WORK REQUEST :: Using the records that appear below, write out exactly the lines from the one with "## Step 2: Base" through the one with "Now the one-shot", keeping both end lines.

GIVEN ENTRIES ::
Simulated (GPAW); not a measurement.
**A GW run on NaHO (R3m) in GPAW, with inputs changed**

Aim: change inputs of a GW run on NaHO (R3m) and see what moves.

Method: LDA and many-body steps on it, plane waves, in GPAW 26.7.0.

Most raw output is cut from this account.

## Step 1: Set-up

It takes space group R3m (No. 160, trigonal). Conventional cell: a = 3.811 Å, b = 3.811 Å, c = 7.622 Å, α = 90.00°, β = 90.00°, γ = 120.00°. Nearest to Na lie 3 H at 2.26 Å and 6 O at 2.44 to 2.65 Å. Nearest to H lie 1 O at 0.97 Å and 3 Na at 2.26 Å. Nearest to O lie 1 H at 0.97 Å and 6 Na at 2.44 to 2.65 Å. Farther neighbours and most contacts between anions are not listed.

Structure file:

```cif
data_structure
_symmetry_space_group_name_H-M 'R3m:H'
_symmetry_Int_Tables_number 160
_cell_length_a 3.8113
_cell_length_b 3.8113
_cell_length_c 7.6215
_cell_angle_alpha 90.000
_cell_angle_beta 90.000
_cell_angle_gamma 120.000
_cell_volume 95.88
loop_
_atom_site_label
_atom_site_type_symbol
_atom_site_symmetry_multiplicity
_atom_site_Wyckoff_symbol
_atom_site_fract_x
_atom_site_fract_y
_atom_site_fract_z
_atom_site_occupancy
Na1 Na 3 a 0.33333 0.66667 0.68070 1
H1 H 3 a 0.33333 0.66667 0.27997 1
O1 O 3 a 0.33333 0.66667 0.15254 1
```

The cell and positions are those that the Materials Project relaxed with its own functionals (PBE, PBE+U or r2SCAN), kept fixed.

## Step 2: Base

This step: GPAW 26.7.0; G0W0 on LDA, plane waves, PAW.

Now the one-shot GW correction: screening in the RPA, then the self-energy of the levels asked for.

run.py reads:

EXERCISE RESULT ::
## Step 2: Base

This step: GPAW 26.7.0; G0W0 on LDA, plane waves, PAW.

Now the one-shot GW correction: screening in the RPA, then the self-energy of the levels asked for.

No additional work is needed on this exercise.